(Requirement):
Output the entries below exactly, from the first line to the line holding "band end with?", both included.

────────

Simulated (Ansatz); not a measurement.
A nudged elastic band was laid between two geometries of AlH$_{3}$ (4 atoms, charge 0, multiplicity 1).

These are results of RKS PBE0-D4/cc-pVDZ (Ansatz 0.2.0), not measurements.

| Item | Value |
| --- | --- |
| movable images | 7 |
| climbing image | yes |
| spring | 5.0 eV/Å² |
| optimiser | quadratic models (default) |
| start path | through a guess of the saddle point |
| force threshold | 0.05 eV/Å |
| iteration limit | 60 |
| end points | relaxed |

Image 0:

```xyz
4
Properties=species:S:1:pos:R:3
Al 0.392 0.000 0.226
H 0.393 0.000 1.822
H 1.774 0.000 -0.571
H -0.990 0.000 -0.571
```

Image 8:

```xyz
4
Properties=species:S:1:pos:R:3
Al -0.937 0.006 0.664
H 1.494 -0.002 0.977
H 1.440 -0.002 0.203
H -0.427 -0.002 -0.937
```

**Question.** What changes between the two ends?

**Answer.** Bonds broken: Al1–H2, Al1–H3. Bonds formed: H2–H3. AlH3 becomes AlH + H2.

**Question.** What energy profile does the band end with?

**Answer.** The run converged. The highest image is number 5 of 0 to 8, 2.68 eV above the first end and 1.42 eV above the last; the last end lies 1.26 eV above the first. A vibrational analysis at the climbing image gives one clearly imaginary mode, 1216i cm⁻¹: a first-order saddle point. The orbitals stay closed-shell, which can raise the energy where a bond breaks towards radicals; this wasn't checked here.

────────

(Exercise solution):
Simulated (Ansatz); not a measurement.
A nudged elastic band was laid between two geometries of AlH$_{3}$ (4 atoms, charge 0, multiplicity 1).

These are results of RKS PBE0-D4/cc-pVDZ (Ansatz 0.2.0), not measurements.

| Item | Value |
| --- | --- |
| movable images | 7 |
| climbing image | yes |
| spring | 5.0 eV/Å² |
| optimiser | quadratic models (default) |
| start path | through a guess of the saddle point |
| force threshold | 0.05 eV/Å |
| iteration limit | 60 |
| end points | relaxed |

Image 0:

```xyz
4
Properties=species:S:1:pos:R:3
Al 0.392 0.000 0.226
H 0.393 0.000 1.822
H 1.774 0.000 -0.571
H -0.990 0.000 -0.571
```

Image 8:

```xyz
4
Properties=species:S:1:pos:R:3
Al -0.937 0.006 0.664
H 1.494 -0.002 0.977
H 1.440 -0.002 0.203
H -0.427 -0.002 -0.937
```

**Question.** What changes between the two ends?

**Answer.** Bonds broken: Al1–H2, Al1–H3. Bonds formed: H2–H3. AlH3 becomes AlH + H2.

**Question.** What energy profile does the band end with?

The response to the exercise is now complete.